Given entries:

════════════════════

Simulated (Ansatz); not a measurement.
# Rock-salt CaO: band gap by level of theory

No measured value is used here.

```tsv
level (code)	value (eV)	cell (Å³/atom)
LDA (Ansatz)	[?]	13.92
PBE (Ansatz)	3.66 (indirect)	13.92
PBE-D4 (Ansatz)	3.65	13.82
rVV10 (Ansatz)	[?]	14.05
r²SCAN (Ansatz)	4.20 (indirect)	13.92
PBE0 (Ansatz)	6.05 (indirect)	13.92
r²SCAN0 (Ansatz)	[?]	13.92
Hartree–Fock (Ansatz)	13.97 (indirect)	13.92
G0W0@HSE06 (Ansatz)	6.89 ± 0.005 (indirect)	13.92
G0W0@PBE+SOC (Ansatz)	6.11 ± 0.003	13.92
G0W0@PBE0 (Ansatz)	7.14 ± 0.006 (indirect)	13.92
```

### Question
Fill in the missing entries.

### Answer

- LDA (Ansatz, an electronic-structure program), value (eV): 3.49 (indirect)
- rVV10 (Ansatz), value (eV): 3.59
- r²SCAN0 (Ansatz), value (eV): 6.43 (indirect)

════════════════════

Work instruction:
In the listing above, transcribe exactly everything from the line containing "No measured value is used here." down to the line containing "- LDA (Ansatz, an", including both and nothing more.

Worked solution:
No measured value is used here.

```tsv
level (code)	value (eV)	cell (Å³/atom)
LDA (Ansatz)	[?]	13.92
PBE (Ansatz)	3.66 (indirect)	13.92
PBE-D4 (Ansatz)	3.65	13.82
rVV10 (Ansatz)	[?]	14.05
r²SCAN (Ansatz)	4.20 (indirect)	13.92
PBE0 (Ansatz)	6.05 (indirect)	13.92
r²SCAN0 (Ansatz)	[?]	13.92
Hartree–Fock (Ansatz)	13.97 (indirect)	13.92
G0W0@HSE06 (Ansatz)	6.89 ± 0.005 (indirect)	13.92
G0W0@PBE+SOC (Ansatz)	6.11 ± 0.003	13.92
G0W0@PBE0 (Ansatz)	7.14 ± 0.006 (indirect)	13.92
```

### Question
Fill in the missing entries.

### Answer

- LDA (Ansatz, an electronic-structure program), value (eV): 3.49 (indirect)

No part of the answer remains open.